◆ Work order: Will you transcribe the entries that follow, exactly and in full?

══════
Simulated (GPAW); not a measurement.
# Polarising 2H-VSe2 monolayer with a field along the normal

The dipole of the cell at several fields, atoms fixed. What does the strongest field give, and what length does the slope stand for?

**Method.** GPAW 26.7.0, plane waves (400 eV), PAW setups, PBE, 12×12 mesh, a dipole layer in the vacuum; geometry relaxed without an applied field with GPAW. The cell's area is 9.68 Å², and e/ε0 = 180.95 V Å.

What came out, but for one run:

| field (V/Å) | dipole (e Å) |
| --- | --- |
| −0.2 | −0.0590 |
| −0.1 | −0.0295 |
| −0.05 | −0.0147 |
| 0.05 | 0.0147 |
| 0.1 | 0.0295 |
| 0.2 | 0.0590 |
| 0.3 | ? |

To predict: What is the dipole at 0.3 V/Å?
══════

◆ Exercise result:
Simulated (GPAW); not a measurement.
# Polarising 2H-VSe2 monolayer with a field along the normal

The dipole of the cell at several fields, atoms fixed. What does the strongest field give, and what length does the slope stand for?

**Method.** GPAW 26.7.0, plane waves (400 eV), PAW setups, PBE, 12×12 mesh, a dipole layer in the vacuum; geometry relaxed without an applied field with GPAW. The cell's area is 9.68 Å², and e/ε0 = 180.95 V Å.

What came out, but for one run:

| field (V/Å) | dipole (e Å) |
| --- | --- |
| −0.2 | −0.0590 |
| −0.1 | −0.0295 |
| −0.05 | −0.0147 |
| 0.05 | 0.0147 |
| 0.1 | 0.0295 |
| 0.2 | 0.0590 |
| 0.3 | ? |

To predict: What is the dipole at 0.3 V/Å?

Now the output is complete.